EXTRACTED DATA: Begin

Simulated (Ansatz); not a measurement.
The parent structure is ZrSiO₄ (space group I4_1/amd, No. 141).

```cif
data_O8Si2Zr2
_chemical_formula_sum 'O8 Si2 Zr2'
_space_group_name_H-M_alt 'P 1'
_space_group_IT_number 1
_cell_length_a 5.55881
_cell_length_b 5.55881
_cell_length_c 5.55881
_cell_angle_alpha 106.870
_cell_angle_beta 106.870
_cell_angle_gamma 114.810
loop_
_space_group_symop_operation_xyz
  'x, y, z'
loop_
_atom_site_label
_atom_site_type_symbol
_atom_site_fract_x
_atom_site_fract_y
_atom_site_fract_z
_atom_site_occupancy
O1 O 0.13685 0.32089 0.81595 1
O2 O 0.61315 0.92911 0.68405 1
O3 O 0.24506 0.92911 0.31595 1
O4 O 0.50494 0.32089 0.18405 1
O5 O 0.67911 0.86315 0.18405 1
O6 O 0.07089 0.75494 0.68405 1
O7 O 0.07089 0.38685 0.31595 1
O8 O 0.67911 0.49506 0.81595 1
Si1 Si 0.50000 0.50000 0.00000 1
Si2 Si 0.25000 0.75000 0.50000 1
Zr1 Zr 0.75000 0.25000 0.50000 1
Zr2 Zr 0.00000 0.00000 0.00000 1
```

EXTRACTED DATA: End

◆ ASSIGNMENT
The material above must be output in full. Keep every word as it is.

◆ EXPECTED ANSWER
Simulated (Ansatz); not a measurement.
The parent structure is ZrSiO₄ (space group I4_1/amd, No. 141).

```cif
data_O8Si2Zr2
_chemical_formula_sum 'O8 Si2 Zr2'
_space_group_name_H-M_alt 'P 1'
_space_group_IT_number 1
_cell_length_a 5.55881
_cell_length_b 5.55881
_cell_length_c 5.55881
_cell_angle_alpha 106.870
_cell_angle_beta 106.870
_cell_angle_gamma 114.810
loop_
_space_group_symop_operation_xyz
  'x, y, z'
loop_
_atom_site_label
_atom_site_type_symbol
_atom_site_fract_x
_atom_site_fract_y
_atom_site_fract_z
_atom_site_occupancy
O1 O 0.13685 0.32089 0.81595 1
O2 O 0.61315 0.92911 0.68405 1
O3 O 0.24506 0.92911 0.31595 1
O4 O 0.50494 0.32089 0.18405 1
O5 O 0.67911 0.86315 0.18405 1
O6 O 0.07089 0.75494 0.68405 1
O7 O 0.07089 0.38685 0.31595 1
O8 O 0.67911 0.49506 0.81595 1
Si1 Si 0.50000 0.50000 0.00000 1
Si2 Si 0.25000 0.75000 0.50000 1
Zr1 Zr 0.75000 0.25000 0.50000 1
Zr2 Zr 0.00000 0.00000 0.00000 1
```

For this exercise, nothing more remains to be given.